▶ **Extracted data**
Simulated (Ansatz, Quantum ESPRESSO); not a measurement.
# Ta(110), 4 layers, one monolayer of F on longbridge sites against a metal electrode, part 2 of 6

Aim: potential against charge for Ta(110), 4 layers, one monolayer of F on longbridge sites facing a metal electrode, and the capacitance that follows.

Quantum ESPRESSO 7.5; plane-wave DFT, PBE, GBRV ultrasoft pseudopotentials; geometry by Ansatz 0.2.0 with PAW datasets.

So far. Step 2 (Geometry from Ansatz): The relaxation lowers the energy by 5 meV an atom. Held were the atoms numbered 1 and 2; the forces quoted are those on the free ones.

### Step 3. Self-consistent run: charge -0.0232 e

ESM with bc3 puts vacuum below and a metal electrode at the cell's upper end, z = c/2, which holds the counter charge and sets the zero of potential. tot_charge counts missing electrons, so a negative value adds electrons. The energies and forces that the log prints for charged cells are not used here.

▶ **Task item**
With no word added or dropped, repeat the entire listing.

▶ **Exercise output**
Simulated (Ansatz, Quantum ESPRESSO); not a measurement.
# Ta(110), 4 layers, one monolayer of F on longbridge sites against a metal electrode, part 2 of 6

Aim: potential against charge for Ta(110), 4 layers, one monolayer of F on longbridge sites facing a metal electrode, and the capacitance that follows.

Quantum ESPRESSO 7.5; plane-wave DFT, PBE, GBRV ultrasoft pseudopotentials; geometry by Ansatz 0.2.0 with PAW datasets.

So far. Step 2 (Geometry from Ansatz): The relaxation lowers the energy by 5 meV an atom. Held were the atoms numbered 1 and 2; the forces quoted are those on the free ones.

### Step 3. Self-consistent run: charge -0.0232 e

ESM with bc3 puts vacuum below and a metal electrode at the cell's upper end, z = c/2, which holds the counter charge and sets the zero of potential. tot_charge counts missing electrons, so a negative value adds electrons. The energies and forces that the log prints for charged cells are not used here.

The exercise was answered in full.